──────── GIVEN DATA
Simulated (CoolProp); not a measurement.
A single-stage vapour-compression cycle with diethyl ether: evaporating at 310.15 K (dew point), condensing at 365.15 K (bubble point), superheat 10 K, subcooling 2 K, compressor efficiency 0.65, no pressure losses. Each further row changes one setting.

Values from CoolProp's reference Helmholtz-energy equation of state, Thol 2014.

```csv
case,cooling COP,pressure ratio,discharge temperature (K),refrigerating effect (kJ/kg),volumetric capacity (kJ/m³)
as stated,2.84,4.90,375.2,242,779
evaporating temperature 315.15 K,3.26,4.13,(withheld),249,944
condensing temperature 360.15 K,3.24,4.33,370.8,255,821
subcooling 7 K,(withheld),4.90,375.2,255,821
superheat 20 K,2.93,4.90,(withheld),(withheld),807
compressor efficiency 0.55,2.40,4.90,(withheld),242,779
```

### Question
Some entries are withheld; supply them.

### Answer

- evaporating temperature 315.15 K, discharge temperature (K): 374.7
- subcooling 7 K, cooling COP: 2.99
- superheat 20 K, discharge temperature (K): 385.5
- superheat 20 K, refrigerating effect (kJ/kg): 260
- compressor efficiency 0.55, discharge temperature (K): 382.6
────────────────

■ **ACTIVITY**
What you give back should be only the lines of the records above, starting at the line with "- superheat 20 K, discharge" and ending at the line with "- superheat 20 K, refrigerating", restated word for word.

■ **EXERCISE RESULT**
- superheat 20 K, discharge temperature (K): 385.5
- superheat 20 K, refrigerating effect (kJ/kg): 260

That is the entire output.